++++++

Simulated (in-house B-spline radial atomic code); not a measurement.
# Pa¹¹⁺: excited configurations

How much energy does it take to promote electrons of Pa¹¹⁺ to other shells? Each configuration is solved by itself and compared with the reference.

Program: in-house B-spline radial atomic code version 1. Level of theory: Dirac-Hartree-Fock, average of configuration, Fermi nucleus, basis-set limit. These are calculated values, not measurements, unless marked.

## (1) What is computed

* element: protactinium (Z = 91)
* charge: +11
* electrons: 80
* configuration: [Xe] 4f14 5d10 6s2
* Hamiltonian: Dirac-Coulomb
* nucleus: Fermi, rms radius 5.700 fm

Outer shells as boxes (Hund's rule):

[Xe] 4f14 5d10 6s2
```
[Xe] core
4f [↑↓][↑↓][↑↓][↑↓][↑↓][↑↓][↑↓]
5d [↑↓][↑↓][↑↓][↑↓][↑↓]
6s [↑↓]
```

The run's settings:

++++++

### Work item:
Taking the entries from their first line through the line with "Program: in-house B-spline", inclusive, restate each line word for word and give nothing else.

### Exercise result:
Simulated (in-house B-spline radial atomic code); not a measurement.
# Pa¹¹⁺: excited configurations

How much energy does it take to promote electrons of Pa¹¹⁺ to other shells? Each configuration is solved by itself and compared with the reference.

Program: in-house B-spline radial atomic code version 1. Level of theory: Dirac-Hartree-Fock, average of configuration, Fermi nucleus, basis-set limit. These are calculated values, not measurements, unless marked.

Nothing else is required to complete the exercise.